STUDY MATERIAL:
=== Section Start ===

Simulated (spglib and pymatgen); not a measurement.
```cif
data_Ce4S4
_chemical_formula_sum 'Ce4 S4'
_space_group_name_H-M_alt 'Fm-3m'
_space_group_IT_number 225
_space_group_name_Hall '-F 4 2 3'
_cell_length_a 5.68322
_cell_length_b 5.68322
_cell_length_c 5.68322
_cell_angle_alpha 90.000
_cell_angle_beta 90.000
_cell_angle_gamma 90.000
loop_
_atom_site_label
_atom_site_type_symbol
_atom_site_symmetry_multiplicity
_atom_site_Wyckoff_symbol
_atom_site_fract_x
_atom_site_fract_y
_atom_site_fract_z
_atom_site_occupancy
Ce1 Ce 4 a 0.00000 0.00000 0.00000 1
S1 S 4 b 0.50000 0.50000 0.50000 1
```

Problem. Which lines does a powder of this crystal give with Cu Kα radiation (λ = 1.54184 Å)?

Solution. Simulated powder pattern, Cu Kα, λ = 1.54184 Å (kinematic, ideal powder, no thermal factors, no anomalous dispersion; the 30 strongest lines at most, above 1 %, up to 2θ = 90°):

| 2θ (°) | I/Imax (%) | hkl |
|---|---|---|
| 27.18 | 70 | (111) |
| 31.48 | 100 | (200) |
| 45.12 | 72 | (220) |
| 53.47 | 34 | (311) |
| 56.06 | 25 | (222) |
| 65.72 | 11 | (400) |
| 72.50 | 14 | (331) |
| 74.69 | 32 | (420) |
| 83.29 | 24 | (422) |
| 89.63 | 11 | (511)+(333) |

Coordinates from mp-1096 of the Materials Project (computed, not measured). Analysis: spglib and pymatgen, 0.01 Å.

=== Section End ===

WORK INSTRUCTION: Begin with the line above that has "25 | (222) |" and continue through the line that has "11 | (511)+(333) |", setting each one down exactly. Stop there.

TASK ANSWER:
| 56.06 | 25 | (222) |
| 65.72 | 11 | (400) |
| 72.50 | 14 | (331) |
| 74.69 | 32 | (420) |
| 83.29 | 24 | (422) |
| 89.63 | 11 | (511)+(333) |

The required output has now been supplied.